##### Provided data
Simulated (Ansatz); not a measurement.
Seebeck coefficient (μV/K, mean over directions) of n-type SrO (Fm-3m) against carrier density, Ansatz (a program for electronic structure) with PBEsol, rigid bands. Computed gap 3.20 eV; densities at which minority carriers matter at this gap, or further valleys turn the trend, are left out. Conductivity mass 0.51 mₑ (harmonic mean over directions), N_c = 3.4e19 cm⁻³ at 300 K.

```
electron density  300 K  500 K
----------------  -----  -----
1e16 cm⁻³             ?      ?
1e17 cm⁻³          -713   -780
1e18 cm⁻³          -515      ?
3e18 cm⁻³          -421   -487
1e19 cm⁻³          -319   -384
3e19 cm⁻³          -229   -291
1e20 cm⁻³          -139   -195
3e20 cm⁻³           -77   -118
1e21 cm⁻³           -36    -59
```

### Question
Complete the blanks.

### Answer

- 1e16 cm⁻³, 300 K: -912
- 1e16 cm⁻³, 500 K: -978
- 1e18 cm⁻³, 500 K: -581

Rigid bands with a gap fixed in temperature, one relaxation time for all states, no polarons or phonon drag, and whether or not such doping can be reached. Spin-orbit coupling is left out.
##########

Work item
Exactly as written, please reproduce the lines from the first line of the data to the line containing "- 1e18 cm⁻³, 500 K: -581", inclusive, and nothing else.

Task output
Simulated (Ansatz); not a measurement.
Seebeck coefficient (μV/K, mean over directions) of n-type SrO (Fm-3m) against carrier density, Ansatz (a program for electronic structure) with PBEsol, rigid bands. Computed gap 3.20 eV; densities at which minority carriers matter at this gap, or further valleys turn the trend, are left out. Conductivity mass 0.51 mₑ (harmonic mean over directions), N_c = 3.4e19 cm⁻³ at 300 K.

```
electron density  300 K  500 K
----------------  -----  -----
1e16 cm⁻³             ?      ?
1e17 cm⁻³          -713   -780
1e18 cm⁻³          -515      ?
3e18 cm⁻³          -421   -487
1e19 cm⁻³          -319   -384
3e19 cm⁻³          -229   -291
1e20 cm⁻³          -139   -195
3e20 cm⁻³           -77   -118
1e21 cm⁻³           -36    -59
```

### Question
Complete the blanks.

### Answer

- 1e16 cm⁻³, 300 K: -912
- 1e16 cm⁻³, 500 K: -978
- 1e18 cm⁻³, 500 K: -581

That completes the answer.